Extracted material:
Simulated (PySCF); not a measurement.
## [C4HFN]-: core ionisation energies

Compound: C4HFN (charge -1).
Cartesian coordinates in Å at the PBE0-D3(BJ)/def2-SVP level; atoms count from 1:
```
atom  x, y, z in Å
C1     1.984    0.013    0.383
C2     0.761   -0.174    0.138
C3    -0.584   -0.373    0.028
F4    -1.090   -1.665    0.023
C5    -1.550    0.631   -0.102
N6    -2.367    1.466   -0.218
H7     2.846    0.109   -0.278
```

Work order: Reproduce the data shown above in its entirety, keeping each word as it is.

Response box:
Simulated (PySCF); not a measurement.
## [C4HFN]-: core ionisation energies

Compound: C4HFN (charge -1).
Cartesian coordinates in Å at the PBE0-D3(BJ)/def2-SVP level; atoms count from 1:
```
atom  x, y, z in Å
C1     1.984    0.013    0.383
C2     0.761   -0.174    0.138
C3    -0.584   -0.373    0.028
F4    -1.090   -1.665    0.023
C5    -1.550    0.631   -0.102
N6    -2.367    1.466   -0.218
H7     2.846    0.109   -0.278
```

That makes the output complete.